- **DATASET EXTRACT**:
---*---

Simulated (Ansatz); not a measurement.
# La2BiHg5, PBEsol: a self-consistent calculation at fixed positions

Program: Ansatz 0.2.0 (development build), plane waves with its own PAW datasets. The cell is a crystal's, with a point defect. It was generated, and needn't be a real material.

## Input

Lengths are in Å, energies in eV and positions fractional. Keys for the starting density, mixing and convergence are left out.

---*---

- **WORK ORDER**: The first line of the data, the line with "# La2BiHg5, PBEsol: a", and all lines in between are to be copied exactly. Leave out everything else.

- **RESULT**:
Simulated (Ansatz); not a measurement.
# La2BiHg5, PBEsol: a self-consistent calculation at fixed positions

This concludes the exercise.